→ Activity: A complete and exact copy of the entries below is the expected result.

→ Given information:
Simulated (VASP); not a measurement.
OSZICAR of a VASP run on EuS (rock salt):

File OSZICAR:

→ Exercise solution:
Simulated (VASP); not a measurement.
OSZICAR of a VASP run on EuS (rock salt):

File OSZICAR:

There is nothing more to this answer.